Work order: Every line of the data needs to be returned exactly.

Material supplied:
━━━━━━━━━━━━━━━━

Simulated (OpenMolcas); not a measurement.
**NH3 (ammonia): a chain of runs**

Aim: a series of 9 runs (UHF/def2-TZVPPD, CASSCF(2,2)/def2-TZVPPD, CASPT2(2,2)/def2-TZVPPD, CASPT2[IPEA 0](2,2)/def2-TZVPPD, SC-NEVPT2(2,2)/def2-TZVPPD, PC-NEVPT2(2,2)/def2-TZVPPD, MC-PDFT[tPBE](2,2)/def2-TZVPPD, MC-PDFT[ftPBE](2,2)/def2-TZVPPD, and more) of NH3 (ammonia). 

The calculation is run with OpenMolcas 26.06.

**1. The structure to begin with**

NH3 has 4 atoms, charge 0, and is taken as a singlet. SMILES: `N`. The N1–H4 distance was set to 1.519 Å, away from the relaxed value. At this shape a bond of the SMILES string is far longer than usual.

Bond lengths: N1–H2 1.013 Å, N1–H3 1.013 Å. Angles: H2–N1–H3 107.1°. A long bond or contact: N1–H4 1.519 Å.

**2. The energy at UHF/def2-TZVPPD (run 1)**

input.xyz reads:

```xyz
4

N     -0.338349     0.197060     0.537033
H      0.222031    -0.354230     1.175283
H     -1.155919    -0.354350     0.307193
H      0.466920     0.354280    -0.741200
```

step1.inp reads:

━━━━━━━━━━━━━━━━

Task answer:
Simulated (OpenMolcas); not a measurement.
**NH3 (ammonia): a chain of runs**

Aim: a series of 9 runs (UHF/def2-TZVPPD, CASSCF(2,2)/def2-TZVPPD, CASPT2(2,2)/def2-TZVPPD, CASPT2[IPEA 0](2,2)/def2-TZVPPD, SC-NEVPT2(2,2)/def2-TZVPPD, PC-NEVPT2(2,2)/def2-TZVPPD, MC-PDFT[tPBE](2,2)/def2-TZVPPD, MC-PDFT[ftPBE](2,2)/def2-TZVPPD, and more) of NH3 (ammonia). 

The calculation is run with OpenMolcas 26.06.

**1. The structure to begin with**

NH3 has 4 atoms, charge 0, and is taken as a singlet. SMILES: `N`. The N1–H4 distance was set to 1.519 Å, away from the relaxed value. At this shape a bond of the SMILES string is far longer than usual.

Bond lengths: N1–H2 1.013 Å, N1–H3 1.013 Å. Angles: H2–N1–H3 107.1°. A long bond or contact: N1–H4 1.519 Å.

**2. The energy at UHF/def2-TZVPPD (run 1)**

input.xyz reads:

```xyz
4

N     -0.338349     0.197060     0.537033
H      0.222031    -0.354230     1.175283
H     -1.155919    -0.354350     0.307193
H      0.466920     0.354280    -0.741200
```

step1.inp reads:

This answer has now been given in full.